▶ [Exercise]
Two lines in the listing below mark the span: one contains "Symmetry: Pm-3m, No." and one contains "Without spin–orbit coupling". Reproduce both of them and everything between, exactly.

▶ [Given data]
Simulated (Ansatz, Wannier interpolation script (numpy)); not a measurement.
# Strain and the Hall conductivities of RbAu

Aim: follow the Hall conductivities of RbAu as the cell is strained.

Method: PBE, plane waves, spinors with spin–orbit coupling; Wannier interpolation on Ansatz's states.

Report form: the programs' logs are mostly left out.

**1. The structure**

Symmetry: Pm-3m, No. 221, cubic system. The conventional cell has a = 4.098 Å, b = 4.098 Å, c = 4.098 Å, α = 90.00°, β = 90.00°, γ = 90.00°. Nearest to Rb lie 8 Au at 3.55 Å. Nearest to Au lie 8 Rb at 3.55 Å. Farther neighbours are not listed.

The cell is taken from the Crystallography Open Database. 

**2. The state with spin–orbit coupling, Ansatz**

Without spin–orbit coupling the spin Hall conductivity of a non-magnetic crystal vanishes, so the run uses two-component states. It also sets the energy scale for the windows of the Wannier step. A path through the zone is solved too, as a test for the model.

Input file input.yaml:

▶ [Written reply]
Symmetry: Pm-3m, No. 221, cubic system. The conventional cell has a = 4.098 Å, b = 4.098 Å, c = 4.098 Å, α = 90.00°, β = 90.00°, γ = 90.00°. Nearest to Rb lie 8 Au at 3.55 Å. Nearest to Au lie 8 Rb at 3.55 Å. Farther neighbours are not listed.

The cell is taken from the Crystallography Open Database. 

**2. The state with spin–orbit coupling, Ansatz**

Without spin–orbit coupling the spin Hall conductivity of a non-magnetic crystal vanishes, so the run uses two-component states. It also sets the energy scale for the windows of the Wannier step. A path through the zone is solved too, as a test for the model.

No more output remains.